— WORK ORDER —
Look at the entries below and restate word for word the lines from the first through the one that has "# Bi4Sm2Au2, PBE: a".

— DATA SECTION —
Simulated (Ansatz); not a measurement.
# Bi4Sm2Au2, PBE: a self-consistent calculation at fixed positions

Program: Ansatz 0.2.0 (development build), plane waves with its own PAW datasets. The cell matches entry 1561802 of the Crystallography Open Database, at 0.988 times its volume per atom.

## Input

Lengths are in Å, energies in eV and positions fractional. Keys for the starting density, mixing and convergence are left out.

— TASK RESPONSE —
Simulated (Ansatz); not a measurement.
# Bi4Sm2Au2, PBE: a self-consistent calculation at fixed positions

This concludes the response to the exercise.